▸ Task item
Reproduce the lines of the listing exactly, beginning at the top, until the line with "What time and" has been reproduced too.

*** Begin section ***

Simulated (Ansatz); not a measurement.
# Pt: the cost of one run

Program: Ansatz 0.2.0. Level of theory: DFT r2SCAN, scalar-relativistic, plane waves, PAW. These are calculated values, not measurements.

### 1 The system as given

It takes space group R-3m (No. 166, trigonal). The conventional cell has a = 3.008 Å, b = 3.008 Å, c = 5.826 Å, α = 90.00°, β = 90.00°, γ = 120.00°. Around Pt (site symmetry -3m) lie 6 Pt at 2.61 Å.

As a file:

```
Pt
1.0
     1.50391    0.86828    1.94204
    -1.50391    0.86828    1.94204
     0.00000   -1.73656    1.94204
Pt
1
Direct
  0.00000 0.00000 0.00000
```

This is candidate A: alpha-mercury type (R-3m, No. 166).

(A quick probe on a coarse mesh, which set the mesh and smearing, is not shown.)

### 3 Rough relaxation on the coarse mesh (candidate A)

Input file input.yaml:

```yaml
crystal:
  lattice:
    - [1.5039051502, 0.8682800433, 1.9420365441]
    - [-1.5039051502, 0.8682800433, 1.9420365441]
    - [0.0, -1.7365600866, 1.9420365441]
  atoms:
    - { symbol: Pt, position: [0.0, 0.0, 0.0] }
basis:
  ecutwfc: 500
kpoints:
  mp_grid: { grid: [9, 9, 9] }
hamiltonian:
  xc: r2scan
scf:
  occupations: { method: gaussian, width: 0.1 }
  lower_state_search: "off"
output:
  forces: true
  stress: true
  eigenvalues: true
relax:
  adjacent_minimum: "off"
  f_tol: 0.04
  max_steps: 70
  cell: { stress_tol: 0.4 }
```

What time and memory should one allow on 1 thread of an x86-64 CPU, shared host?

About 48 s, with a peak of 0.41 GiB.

*** End section ***

▸ Answer section
Simulated (Ansatz); not a measurement.
# Pt: the cost of one run

Program: Ansatz 0.2.0. Level of theory: DFT r2SCAN, scalar-relativistic, plane waves, PAW. These are calculated values, not measurements.

### 1 The system as given

It takes space group R-3m (No. 166, trigonal). The conventional cell has a = 3.008 Å, b = 3.008 Å, c = 5.826 Å, α = 90.00°, β = 90.00°, γ = 120.00°. Around Pt (site symmetry -3m) lie 6 Pt at 2.61 Å.

As a file:

```
Pt
1.0
     1.50391    0.86828    1.94204
    -1.50391    0.86828    1.94204
     0.00000   -1.73656    1.94204
Pt
1
Direct
  0.00000 0.00000 0.00000
```

This is candidate A: alpha-mercury type (R-3m, No. 166).

(A quick probe on a coarse mesh, which set the mesh and smearing, is not shown.)

### 3 Rough relaxation on the coarse mesh (candidate A)

Input file input.yaml:

```yaml
crystal:
  lattice:
    - [1.5039051502, 0.8682800433, 1.9420365441]
    - [-1.5039051502, 0.8682800433, 1.9420365441]
    - [0.0, -1.7365600866, 1.9420365441]
  atoms:
    - { symbol: Pt, position: [0.0, 0.0, 0.0] }
basis:
  ecutwfc: 500
kpoints:
  mp_grid: { grid: [9, 9, 9] }
hamiltonian:
  xc: r2scan
scf:
  occupations: { method: gaussian, width: 0.1 }
  lower_state_search: "off"
output:
  forces: true
  stress: true
  eigenvalues: true
relax:
  adjacent_minimum: "off"
  f_tol: 0.04
  max_steps: 70
  cell: { stress_tol: 0.4 }
```

What time and memory should one allow on 1 thread of an x86-64 CPU, shared host?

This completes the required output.